* Work task
Using the entries below, write out the line with "4.665 | 0.025 |", the line with "24.971 | -0.001 |", and every line in between, exactly as each is written.

*** Extracted records

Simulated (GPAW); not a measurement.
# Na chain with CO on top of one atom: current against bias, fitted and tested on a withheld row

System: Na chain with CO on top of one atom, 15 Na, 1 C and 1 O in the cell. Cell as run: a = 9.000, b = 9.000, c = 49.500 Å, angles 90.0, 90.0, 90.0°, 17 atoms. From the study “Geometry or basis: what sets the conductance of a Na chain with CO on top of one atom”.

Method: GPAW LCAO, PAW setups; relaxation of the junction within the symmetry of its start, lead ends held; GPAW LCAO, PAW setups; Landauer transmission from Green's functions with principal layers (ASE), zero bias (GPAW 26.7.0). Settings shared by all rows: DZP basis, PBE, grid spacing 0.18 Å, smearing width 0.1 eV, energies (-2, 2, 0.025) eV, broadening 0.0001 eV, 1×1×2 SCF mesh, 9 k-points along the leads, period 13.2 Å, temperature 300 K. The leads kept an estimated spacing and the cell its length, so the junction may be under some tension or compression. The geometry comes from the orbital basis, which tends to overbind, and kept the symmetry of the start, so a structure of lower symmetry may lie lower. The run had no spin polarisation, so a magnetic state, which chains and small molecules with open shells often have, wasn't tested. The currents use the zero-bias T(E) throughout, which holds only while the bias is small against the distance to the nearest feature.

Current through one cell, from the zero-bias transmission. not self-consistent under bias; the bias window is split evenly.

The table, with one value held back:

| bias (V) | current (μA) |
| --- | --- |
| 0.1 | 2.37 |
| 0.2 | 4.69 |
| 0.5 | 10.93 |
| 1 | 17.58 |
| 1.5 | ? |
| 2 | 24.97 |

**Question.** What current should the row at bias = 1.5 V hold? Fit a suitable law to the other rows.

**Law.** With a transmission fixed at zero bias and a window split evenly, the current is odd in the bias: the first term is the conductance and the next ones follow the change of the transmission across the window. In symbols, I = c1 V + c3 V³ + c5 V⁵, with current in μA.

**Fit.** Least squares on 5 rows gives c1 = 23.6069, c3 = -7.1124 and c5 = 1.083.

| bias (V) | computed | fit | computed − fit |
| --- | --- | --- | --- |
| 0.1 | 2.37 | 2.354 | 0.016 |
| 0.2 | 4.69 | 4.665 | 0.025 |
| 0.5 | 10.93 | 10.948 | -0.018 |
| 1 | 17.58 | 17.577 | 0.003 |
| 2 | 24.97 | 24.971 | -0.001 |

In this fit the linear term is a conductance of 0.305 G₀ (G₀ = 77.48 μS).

******

* Task solution
| 0.2 | 4.69 | 4.665 | 0.025 |
| 0.5 | 10.93 | 10.948 | -0.018 |
| 1 | 17.58 | 17.577 | 0.003 |
| 2 | 24.97 | 24.971 | -0.001 |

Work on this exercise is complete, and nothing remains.